-=-=-

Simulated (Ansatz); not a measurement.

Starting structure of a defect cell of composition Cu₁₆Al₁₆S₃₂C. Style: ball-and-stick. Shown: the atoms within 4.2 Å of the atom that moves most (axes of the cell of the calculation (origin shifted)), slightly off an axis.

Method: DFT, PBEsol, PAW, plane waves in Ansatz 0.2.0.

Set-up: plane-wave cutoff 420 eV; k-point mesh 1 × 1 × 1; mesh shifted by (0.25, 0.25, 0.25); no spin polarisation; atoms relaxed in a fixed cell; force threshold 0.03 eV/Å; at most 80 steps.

-=-=-

» ACTIVITY
Starting with the line that holds "Starting structure of" and ending with the line that holds "Method: DFT, PBEsol, PAW, plane", retype every line in the data above exactly, and nothing else.

» EXERCISE RESULT
Starting structure of a defect cell of composition Cu₁₆Al₁₆S₃₂C. Style: ball-and-stick. Shown: the atoms within 4.2 Å of the atom that moves most (axes of the cell of the calculation (origin shifted)), slightly off an axis.

Method: DFT, PBEsol, PAW, plane waves in Ansatz 0.2.0.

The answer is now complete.